Information ->
*-*-*
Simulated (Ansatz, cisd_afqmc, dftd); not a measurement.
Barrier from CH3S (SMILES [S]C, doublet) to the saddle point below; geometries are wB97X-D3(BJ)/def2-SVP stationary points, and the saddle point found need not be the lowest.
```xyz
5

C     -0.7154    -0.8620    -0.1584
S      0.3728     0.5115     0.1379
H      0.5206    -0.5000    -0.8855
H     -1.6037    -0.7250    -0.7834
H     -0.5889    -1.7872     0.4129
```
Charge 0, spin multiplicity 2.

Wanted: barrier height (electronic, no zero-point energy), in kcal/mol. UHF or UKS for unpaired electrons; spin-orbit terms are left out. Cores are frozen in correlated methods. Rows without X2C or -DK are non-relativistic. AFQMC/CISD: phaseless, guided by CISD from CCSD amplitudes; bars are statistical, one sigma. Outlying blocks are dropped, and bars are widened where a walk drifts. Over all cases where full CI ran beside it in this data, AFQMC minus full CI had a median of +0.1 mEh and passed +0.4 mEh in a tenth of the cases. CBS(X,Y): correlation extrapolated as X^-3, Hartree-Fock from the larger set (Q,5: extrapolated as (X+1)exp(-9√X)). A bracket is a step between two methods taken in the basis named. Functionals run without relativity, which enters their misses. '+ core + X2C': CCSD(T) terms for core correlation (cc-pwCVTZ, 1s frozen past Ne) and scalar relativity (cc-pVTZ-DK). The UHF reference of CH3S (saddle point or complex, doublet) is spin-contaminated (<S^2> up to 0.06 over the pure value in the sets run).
*-*-*

Using the data above, transcribe the lines that run from the line with "Barrier from CH3S" to the line with "Charge 0, spin multiplicity 2.", both ends kept, and output nothing else.

Barrier from CH3S (SMILES [S]C, doublet) to the saddle point below; geometries are wB97X-D3(BJ)/def2-SVP stationary points, and the saddle point found need not be the lowest.
```xyz
5

C     -0.7154    -0.8620    -0.1584
S      0.3728     0.5115     0.1379
H      0.5206    -0.5000    -0.8855
H     -1.6037    -0.7250    -0.7834
H     -0.5889    -1.7872     0.4129
```
Charge 0, spin multiplicity 2.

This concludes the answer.